BEGIN Listed records

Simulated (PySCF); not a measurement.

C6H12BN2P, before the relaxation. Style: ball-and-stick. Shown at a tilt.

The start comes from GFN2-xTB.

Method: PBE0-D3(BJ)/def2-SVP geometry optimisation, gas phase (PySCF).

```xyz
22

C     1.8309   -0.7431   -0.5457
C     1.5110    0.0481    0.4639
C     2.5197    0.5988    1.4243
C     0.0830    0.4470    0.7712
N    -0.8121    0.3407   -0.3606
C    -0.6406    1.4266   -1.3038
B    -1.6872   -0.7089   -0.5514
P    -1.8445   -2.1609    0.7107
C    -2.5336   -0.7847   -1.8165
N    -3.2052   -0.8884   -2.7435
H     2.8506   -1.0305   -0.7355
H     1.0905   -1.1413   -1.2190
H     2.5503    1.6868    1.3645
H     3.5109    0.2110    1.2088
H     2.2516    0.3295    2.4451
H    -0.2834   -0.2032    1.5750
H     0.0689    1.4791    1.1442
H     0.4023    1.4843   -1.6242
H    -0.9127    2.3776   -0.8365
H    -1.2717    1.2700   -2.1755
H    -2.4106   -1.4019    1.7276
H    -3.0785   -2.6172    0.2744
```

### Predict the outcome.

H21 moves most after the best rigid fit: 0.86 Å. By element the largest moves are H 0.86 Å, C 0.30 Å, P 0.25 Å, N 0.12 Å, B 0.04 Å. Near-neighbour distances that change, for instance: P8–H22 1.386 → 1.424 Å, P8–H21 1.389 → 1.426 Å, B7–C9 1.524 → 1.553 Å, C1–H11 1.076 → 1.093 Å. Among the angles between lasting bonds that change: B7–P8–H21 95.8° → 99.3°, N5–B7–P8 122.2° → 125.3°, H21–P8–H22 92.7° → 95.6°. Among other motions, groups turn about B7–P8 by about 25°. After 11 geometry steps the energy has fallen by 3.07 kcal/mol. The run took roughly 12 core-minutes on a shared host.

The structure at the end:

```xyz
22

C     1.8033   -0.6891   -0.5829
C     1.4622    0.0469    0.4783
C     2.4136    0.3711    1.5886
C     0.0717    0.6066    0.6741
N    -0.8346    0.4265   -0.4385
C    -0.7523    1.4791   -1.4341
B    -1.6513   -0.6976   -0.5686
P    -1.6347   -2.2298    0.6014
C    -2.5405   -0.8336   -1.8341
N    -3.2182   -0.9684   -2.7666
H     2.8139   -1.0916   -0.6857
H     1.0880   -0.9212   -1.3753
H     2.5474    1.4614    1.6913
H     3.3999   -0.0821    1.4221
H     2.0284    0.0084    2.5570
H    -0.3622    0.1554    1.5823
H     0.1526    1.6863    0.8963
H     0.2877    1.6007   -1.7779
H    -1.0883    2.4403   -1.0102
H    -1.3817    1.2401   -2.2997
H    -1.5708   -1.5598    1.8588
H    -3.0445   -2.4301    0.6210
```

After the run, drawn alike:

END Listed records

Brief
Nothing but the lines from the first line of the listing above through the line holding "### Predict the outcome." should be reproduced, and each must match exactly.

Exercise solution
Simulated (PySCF); not a measurement.

C6H12BN2P, before the relaxation. Style: ball-and-stick. Shown at a tilt.

The start comes from GFN2-xTB.

Method: PBE0-D3(BJ)/def2-SVP geometry optimisation, gas phase (PySCF).

```xyz
22

C     1.8309   -0.7431   -0.5457
C     1.5110    0.0481    0.4639
C     2.5197    0.5988    1.4243
C     0.0830    0.4470    0.7712
N    -0.8121    0.3407   -0.3606
C    -0.6406    1.4266   -1.3038
B    -1.6872   -0.7089   -0.5514
P    -1.8445   -2.1609    0.7107
C    -2.5336   -0.7847   -1.8165
N    -3.2052   -0.8884   -2.7435
H     2.8506   -1.0305   -0.7355
H     1.0905   -1.1413   -1.2190
H     2.5503    1.6868    1.3645
H     3.5109    0.2110    1.2088
H     2.2516    0.3295    2.4451
H    -0.2834   -0.2032    1.5750
H     0.0689    1.4791    1.1442
H     0.4023    1.4843   -1.6242
H    -0.9127    2.3776   -0.8365
H    -1.2717    1.2700   -2.1755
H    -2.4106   -1.4019    1.7276
H    -3.0785   -2.6172    0.2744
```

### Predict the outcome.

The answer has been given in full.